- ENTRIES PROVIDED -
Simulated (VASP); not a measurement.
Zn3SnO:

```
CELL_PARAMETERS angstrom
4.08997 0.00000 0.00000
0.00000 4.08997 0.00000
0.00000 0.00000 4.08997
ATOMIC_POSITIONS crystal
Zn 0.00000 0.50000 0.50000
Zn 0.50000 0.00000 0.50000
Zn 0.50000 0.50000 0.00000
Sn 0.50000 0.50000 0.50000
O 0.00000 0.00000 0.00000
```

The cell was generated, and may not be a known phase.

- ASSIGNED TASK -
The complete data above is to be written out again as it stands.

- YOUR RESPONSE -
Simulated (VASP); not a measurement.
Zn3SnO:

```
CELL_PARAMETERS angstrom
4.08997 0.00000 0.00000
0.00000 4.08997 0.00000
0.00000 0.00000 4.08997
ATOMIC_POSITIONS crystal
Zn 0.00000 0.50000 0.50000
Zn 0.50000 0.00000 0.50000
Zn 0.50000 0.50000 0.00000
Sn 0.50000 0.50000 0.50000
O 0.00000 0.00000 0.00000
```

The cell was generated, and may not be a known phase.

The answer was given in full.